────────

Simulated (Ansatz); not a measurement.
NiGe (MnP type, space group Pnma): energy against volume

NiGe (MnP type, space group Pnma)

────────

Exercise: Every line in the data above has to be retyped exactly.

Answer section:
Simulated (Ansatz); not a measurement.
NiGe (MnP type, space group Pnma): energy against volume

NiGe (MnP type, space group Pnma)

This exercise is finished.